Required action: Please output exactly the part of the records below that opens with the line containing "# Band structure of TaN" and closes with the line containing "TaN (space group", both lines included, and nothing else.

(Information Opens)

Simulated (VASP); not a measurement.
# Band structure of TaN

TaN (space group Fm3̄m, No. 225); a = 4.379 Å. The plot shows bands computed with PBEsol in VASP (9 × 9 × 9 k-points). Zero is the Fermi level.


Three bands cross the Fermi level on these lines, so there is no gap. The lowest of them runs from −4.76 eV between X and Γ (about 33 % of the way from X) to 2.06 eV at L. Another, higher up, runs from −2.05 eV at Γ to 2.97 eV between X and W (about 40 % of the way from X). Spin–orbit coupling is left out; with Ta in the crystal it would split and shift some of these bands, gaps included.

(Information Closes)

Response box:
# Band structure of TaN

TaN (space group Fm3̄m, No. 225); a = 4.379 Å. The plot shows bands computed with PBEsol in VASP (9 × 9 × 9 k-points). Zero is the Fermi level.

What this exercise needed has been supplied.